□ □ □ □

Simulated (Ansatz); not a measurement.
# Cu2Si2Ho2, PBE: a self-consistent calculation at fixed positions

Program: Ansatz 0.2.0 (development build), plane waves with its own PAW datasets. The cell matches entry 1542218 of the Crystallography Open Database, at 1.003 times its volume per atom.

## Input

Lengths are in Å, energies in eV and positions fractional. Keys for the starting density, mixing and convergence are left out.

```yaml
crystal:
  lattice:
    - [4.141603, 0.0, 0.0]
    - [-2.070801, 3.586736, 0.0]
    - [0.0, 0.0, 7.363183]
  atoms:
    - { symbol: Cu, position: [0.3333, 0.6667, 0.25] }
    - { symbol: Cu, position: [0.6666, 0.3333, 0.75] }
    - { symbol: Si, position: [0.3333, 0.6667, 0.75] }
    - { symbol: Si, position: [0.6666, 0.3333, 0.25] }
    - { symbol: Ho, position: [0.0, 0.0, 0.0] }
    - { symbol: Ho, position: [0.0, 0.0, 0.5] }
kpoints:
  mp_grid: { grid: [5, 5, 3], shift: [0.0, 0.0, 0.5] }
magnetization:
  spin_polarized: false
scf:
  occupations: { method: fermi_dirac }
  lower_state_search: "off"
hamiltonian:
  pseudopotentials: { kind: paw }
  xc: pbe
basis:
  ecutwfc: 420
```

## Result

□ □ □ □

**EXERCISE:**
Print the records above in full, exactly.

**PROBLEM SOLUTION:**
Simulated (Ansatz); not a measurement.
# Cu2Si2Ho2, PBE: a self-consistent calculation at fixed positions

Program: Ansatz 0.2.0 (development build), plane waves with its own PAW datasets. The cell matches entry 1542218 of the Crystallography Open Database, at 1.003 times its volume per atom.

## Input

Lengths are in Å, energies in eV and positions fractional. Keys for the starting density, mixing and convergence are left out.

```yaml
crystal:
  lattice:
    - [4.141603, 0.0, 0.0]
    - [-2.070801, 3.586736, 0.0]
    - [0.0, 0.0, 7.363183]
  atoms:
    - { symbol: Cu, position: [0.3333, 0.6667, 0.25] }
    - { symbol: Cu, position: [0.6666, 0.3333, 0.75] }
    - { symbol: Si, position: [0.3333, 0.6667, 0.75] }
    - { symbol: Si, position: [0.6666, 0.3333, 0.25] }
    - { symbol: Ho, position: [0.0, 0.0, 0.0] }
    - { symbol: Ho, position: [0.0, 0.0, 0.5] }
kpoints:
  mp_grid: { grid: [5, 5, 3], shift: [0.0, 0.0, 0.5] }
magnetization:
  spin_polarized: false
scf:
  occupations: { method: fermi_dirac }
  lower_state_search: "off"
hamiltonian:
  pseudopotentials: { kind: paw }
  xc: pbe
basis:
  ecutwfc: 420
```

## Result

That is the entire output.